_Action item:_ Exactly as they appear, restate the lines of the material, from the first through the one containing "# Hf2InC under strain, part 4 of 4".

_Records supplied:_
☆ ☆ ☆ ☆ ☆ ☆ ☆

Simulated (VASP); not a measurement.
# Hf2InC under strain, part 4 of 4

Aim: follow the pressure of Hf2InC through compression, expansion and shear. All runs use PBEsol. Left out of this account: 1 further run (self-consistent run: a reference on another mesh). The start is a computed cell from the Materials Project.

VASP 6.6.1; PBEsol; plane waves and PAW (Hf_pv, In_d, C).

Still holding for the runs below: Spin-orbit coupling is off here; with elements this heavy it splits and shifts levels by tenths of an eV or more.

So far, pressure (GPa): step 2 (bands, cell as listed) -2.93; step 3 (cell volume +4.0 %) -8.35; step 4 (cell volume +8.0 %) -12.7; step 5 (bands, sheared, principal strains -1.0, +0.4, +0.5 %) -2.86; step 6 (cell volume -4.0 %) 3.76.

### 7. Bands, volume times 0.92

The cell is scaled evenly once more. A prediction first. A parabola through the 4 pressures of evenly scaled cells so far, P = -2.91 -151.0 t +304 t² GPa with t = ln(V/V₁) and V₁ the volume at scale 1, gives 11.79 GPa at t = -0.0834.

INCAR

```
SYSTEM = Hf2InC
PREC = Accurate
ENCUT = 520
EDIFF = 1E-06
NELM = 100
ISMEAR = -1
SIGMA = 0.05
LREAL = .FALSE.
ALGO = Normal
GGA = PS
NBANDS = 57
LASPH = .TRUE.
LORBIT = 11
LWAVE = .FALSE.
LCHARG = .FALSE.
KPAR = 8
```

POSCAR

☆ ☆ ☆ ☆ ☆ ☆ ☆

_Answer section:_
Simulated (VASP); not a measurement.
# Hf2InC under strain, part 4 of 4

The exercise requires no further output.